■ Action item
Exact repetition is the task: copy every entry below.

=== Extracted information ===

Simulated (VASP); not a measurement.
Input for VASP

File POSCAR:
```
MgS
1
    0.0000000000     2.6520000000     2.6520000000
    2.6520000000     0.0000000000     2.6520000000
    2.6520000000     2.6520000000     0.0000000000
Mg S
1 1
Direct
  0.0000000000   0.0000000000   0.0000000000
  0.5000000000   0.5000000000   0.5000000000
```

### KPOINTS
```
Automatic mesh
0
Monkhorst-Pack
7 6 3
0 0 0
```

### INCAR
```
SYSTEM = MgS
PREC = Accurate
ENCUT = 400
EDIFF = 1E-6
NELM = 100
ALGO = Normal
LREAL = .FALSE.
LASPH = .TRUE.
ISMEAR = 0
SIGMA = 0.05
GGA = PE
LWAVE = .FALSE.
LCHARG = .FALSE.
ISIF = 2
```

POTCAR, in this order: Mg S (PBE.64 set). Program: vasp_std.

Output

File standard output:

===

■ Exercise response
Simulated (VASP); not a measurement.
Input for VASP

File POSCAR:
```
MgS
1
    0.0000000000     2.6520000000     2.6520000000
    2.6520000000     0.0000000000     2.6520000000
    2.6520000000     2.6520000000     0.0000000000
Mg S
1 1
Direct
  0.0000000000   0.0000000000   0.0000000000
  0.5000000000   0.5000000000   0.5000000000
```

### KPOINTS
```
Automatic mesh
0
Monkhorst-Pack
7 6 3
0 0 0
```

### INCAR
```
SYSTEM = MgS
PREC = Accurate
ENCUT = 400
EDIFF = 1E-6
NELM = 100
ALGO = Normal
LREAL = .FALSE.
LASPH = .TRUE.
ISMEAR = 0
SIGMA = 0.05
GGA = PE
LWAVE = .FALSE.
LCHARG = .FALSE.
ISIF = 2
```

POTCAR, in this order: Mg S (PBE.64 set). Program: vasp_std.

Output

File standard output:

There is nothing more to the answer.